*** Opening Dataset content ***
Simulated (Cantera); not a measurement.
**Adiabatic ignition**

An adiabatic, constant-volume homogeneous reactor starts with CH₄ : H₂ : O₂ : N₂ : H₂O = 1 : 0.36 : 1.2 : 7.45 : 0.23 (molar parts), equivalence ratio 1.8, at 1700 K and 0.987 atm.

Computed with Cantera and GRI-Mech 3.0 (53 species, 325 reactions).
*** Closing Dataset content ***

Please transcribe all of the data above exactly.

Simulated (Cantera); not a measurement.
**Adiabatic ignition**

An adiabatic, constant-volume homogeneous reactor starts with CH₄ : H₂ : O₂ : N₂ : H₂O = 1 : 0.36 : 1.2 : 7.45 : 0.23 (molar parts), equivalence ratio 1.8, at 1700 K and 0.987 atm.

Computed with Cantera and GRI-Mech 3.0 (53 species, 325 reactions).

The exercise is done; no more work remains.